▸ Work instruction
Go through the records and give each one again exactly.

####################

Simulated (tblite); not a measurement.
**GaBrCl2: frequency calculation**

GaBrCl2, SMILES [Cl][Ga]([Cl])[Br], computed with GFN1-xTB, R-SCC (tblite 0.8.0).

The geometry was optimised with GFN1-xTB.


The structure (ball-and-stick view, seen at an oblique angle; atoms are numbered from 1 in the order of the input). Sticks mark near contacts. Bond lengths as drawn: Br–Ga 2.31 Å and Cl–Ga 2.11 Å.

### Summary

####################

▸ Response area
Simulated (tblite); not a measurement.
**GaBrCl2: frequency calculation**

GaBrCl2, SMILES [Cl][Ga]([Cl])[Br], computed with GFN1-xTB, R-SCC (tblite 0.8.0).

The geometry was optimised with GFN1-xTB.


The structure (ball-and-stick view, seen at an oblique angle; atoms are numbered from 1 in the order of the input). Sticks mark near contacts. Bond lengths as drawn: Br–Ga 2.31 Å and Cl–Ga 2.11 Å.

### Summary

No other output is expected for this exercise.